Start of MATERIAL SHOWN
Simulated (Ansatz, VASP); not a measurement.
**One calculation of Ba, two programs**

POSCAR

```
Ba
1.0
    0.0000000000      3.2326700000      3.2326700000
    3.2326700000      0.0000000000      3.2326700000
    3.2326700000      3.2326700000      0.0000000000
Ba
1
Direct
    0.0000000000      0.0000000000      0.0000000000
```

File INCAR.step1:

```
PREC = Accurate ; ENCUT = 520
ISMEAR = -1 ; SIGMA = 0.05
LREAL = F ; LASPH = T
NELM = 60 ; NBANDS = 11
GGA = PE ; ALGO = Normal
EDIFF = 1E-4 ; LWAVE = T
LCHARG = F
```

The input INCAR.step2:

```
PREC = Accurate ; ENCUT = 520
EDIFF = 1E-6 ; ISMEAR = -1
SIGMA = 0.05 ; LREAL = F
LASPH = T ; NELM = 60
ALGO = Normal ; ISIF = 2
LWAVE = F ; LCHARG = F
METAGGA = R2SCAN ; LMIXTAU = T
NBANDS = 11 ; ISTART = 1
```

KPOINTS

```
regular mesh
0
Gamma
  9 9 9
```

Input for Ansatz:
End of MATERIAL SHOWN

EXERCISE
Output the entries above exactly, please, with nothing dropped.

TASK SOLUTION
Simulated (Ansatz, VASP); not a measurement.
**One calculation of Ba, two programs**

POSCAR

```
Ba
1.0
    0.0000000000      3.2326700000      3.2326700000
    3.2326700000      0.0000000000      3.2326700000
    3.2326700000      3.2326700000      0.0000000000
Ba
1
Direct
    0.0000000000      0.0000000000      0.0000000000
```

File INCAR.step1:

```
PREC = Accurate ; ENCUT = 520
ISMEAR = -1 ; SIGMA = 0.05
LREAL = F ; LASPH = T
NELM = 60 ; NBANDS = 11
GGA = PE ; ALGO = Normal
EDIFF = 1E-4 ; LWAVE = T
LCHARG = F
```

The input INCAR.step2:

```
PREC = Accurate ; ENCUT = 520
EDIFF = 1E-6 ; ISMEAR = -1
SIGMA = 0.05 ; LREAL = F
LASPH = T ; NELM = 60
ALGO = Normal ; ISIF = 2
LWAVE = F ; LCHARG = F
METAGGA = R2SCAN ; LMIXTAU = T
NBANDS = 11 ; ISTART = 1
```

KPOINTS

```
regular mesh
0
Gamma
  9 9 9
```

Input for Ansatz:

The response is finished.